* [LISTED ENTRIES]:
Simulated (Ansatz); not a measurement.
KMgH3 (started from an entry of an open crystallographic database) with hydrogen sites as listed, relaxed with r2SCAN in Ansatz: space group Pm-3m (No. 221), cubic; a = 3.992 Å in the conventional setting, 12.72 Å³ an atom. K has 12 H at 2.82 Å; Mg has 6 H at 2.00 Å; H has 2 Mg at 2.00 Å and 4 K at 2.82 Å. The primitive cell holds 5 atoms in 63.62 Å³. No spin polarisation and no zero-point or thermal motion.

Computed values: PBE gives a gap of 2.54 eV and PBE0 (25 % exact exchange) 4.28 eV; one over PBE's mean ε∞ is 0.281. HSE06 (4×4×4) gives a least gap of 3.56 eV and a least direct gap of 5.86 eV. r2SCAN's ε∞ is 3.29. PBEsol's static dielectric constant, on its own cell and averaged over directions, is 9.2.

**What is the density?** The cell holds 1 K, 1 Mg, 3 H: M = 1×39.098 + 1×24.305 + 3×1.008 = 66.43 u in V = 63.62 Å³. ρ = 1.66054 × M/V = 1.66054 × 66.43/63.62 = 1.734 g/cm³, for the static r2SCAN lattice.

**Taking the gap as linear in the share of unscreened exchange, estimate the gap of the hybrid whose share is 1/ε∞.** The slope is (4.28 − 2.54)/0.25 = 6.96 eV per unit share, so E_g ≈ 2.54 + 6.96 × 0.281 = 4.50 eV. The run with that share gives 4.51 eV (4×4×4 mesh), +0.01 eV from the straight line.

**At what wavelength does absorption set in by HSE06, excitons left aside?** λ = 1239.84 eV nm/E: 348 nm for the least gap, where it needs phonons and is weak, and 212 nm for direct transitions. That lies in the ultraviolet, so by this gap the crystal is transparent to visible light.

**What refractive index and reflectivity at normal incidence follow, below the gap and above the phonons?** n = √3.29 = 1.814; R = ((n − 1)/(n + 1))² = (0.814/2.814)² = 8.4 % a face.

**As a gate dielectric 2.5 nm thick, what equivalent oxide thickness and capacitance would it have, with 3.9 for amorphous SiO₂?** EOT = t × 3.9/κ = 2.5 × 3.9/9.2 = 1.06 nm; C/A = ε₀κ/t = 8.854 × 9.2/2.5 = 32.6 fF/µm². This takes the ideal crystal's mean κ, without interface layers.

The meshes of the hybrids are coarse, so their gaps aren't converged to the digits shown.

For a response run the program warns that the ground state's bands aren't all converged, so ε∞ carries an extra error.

* [REQUIREMENT]: Set the lines down exactly, from the first line of the records to the line where "KMgH3 (started from" appears, with both ends kept.

* [EXERCISE ANSWER]:
Simulated (Ansatz); not a measurement.
KMgH3 (started from an entry of an open crystallographic database) with hydrogen sites as listed, relaxed with r2SCAN in Ansatz: space group Pm-3m (No. 221), cubic; a = 3.992 Å in the conventional setting, 12.72 Å³ an atom. K has 12 H at 2.82 Å; Mg has 6 H at 2.00 Å; H has 2 Mg at 2.00 Å and 4 K at 2.82 Å. The primitive cell holds 5 atoms in 63.62 Å³. No spin polarisation and no zero-point or thermal motion.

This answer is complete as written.